> EXTRACTED MATERIAL
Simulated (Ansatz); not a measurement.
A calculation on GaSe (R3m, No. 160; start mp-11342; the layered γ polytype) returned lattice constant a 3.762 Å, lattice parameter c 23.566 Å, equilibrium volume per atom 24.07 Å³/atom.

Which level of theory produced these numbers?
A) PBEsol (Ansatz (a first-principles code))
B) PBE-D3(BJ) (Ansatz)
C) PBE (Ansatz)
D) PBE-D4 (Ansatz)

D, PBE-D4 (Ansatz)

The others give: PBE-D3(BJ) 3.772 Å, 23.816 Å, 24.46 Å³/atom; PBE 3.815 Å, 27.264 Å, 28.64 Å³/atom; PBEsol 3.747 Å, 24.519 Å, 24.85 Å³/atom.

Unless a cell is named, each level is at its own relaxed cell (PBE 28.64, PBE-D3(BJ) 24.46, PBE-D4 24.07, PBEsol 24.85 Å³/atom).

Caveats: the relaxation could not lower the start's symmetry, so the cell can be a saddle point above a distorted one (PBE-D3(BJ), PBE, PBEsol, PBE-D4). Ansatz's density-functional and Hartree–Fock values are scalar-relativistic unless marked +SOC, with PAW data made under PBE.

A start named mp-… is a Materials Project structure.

> WORK REQUEST
Take the lines from the top of the data through the one that contains "Caveats: the relaxation" and copy them exactly, leaving out every line after it.

> REPLY
Simulated (Ansatz); not a measurement.
A calculation on GaSe (R3m, No. 160; start mp-11342; the layered γ polytype) returned lattice constant a 3.762 Å, lattice parameter c 23.566 Å, equilibrium volume per atom 24.07 Å³/atom.

Which level of theory produced these numbers?
A) PBEsol (Ansatz (a first-principles code))
B) PBE-D3(BJ) (Ansatz)
C) PBE (Ansatz)
D) PBE-D4 (Ansatz)

D, PBE-D4 (Ansatz)

The others give: PBE-D3(BJ) 3.772 Å, 23.816 Å, 24.46 Å³/atom; PBE 3.815 Å, 27.264 Å, 28.64 Å³/atom; PBEsol 3.747 Å, 24.519 Å, 24.85 Å³/atom.

Unless a cell is named, each level is at its own relaxed cell (PBE 28.64, PBE-D3(BJ) 24.46, PBE-D4 24.07, PBEsol 24.85 Å³/atom).

Caveats: the relaxation could not lower the start's symmetry, so the cell can be a saddle point above a distorted one (PBE-D3(BJ), PBE, PBEsol, PBE-D4). Ansatz's density-functional and Hartree–Fock values are scalar-relativistic unless marked +SOC, with PAW data made under PBE.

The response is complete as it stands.